REQUIRED ACTION –
Each record is to be copied exactly as written.

INFORMATION –
BEGIN

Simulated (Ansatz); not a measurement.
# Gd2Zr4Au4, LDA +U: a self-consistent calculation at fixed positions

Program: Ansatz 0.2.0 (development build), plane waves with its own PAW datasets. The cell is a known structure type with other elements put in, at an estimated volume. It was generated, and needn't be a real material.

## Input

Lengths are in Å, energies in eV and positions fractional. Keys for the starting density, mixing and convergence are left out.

END

TASK RESPONSE –
Simulated (Ansatz); not a measurement.
# Gd2Zr4Au4, LDA +U: a self-consistent calculation at fixed positions

Program: Ansatz 0.2.0 (development build), plane waves with its own PAW datasets. The cell is a known structure type with other elements put in, at an estimated volume. It was generated, and needn't be a real material.

## Input

Lengths are in Å, energies in eV and positions fractional. Keys for the starting density, mixing and convergence are left out.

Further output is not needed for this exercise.